• RECORDED DATA:
——————————

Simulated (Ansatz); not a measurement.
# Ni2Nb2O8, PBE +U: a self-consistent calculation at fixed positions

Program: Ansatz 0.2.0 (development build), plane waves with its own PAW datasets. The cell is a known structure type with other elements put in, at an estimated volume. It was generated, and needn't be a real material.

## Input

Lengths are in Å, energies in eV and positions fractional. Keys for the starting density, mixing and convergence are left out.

——————————

• WORK TASK: Each entry above must be retyped exactly.

• WRITTEN REPLY:
Simulated (Ansatz); not a measurement.
# Ni2Nb2O8, PBE +U: a self-consistent calculation at fixed positions

Program: Ansatz 0.2.0 (development build), plane waves with its own PAW datasets. The cell is a known structure type with other elements put in, at an estimated volume. It was generated, and needn't be a real material.

## Input

Lengths are in Å, energies in eV and positions fractional. Keys for the starting density, mixing and convergence are left out.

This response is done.